### ENTRIES PROVIDED
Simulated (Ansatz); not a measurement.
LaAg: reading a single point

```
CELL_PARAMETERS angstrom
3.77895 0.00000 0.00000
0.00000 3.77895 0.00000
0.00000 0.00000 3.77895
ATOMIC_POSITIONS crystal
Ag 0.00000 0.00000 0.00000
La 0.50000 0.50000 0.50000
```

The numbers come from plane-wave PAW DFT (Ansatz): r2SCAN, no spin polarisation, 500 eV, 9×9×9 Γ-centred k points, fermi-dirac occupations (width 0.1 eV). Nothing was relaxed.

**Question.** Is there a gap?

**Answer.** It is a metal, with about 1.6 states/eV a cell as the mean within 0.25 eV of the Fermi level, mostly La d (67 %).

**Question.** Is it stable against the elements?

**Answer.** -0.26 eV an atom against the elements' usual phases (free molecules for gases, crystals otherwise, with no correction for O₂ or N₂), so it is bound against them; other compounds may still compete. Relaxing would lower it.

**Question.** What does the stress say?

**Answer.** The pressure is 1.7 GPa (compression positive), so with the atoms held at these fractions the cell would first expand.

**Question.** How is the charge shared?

### REQUIREMENT
Your reply should contain each entry, copied without alteration.

### EXERCISE SOLUTION
Simulated (Ansatz); not a measurement.
LaAg: reading a single point

```
CELL_PARAMETERS angstrom
3.77895 0.00000 0.00000
0.00000 3.77895 0.00000
0.00000 0.00000 3.77895
ATOMIC_POSITIONS crystal
Ag 0.00000 0.00000 0.00000
La 0.50000 0.50000 0.50000
```

The numbers come from plane-wave PAW DFT (Ansatz): r2SCAN, no spin polarisation, 500 eV, 9×9×9 Γ-centred k points, fermi-dirac occupations (width 0.1 eV). Nothing was relaxed.

**Question.** Is there a gap?

**Answer.** It is a metal, with about 1.6 states/eV a cell as the mean within 0.25 eV of the Fermi level, mostly La d (67 %).

**Question.** Is it stable against the elements?

**Answer.** -0.26 eV an atom against the elements' usual phases (free molecules for gases, crystals otherwise, with no correction for O₂ or N₂), so it is bound against them; other compounds may still compete. Relaxing would lower it.

**Question.** What does the stress say?

**Answer.** The pressure is 1.7 GPa (compression positive), so with the atoms held at these fractions the cell would first expand.

**Question.** How is the charge shared?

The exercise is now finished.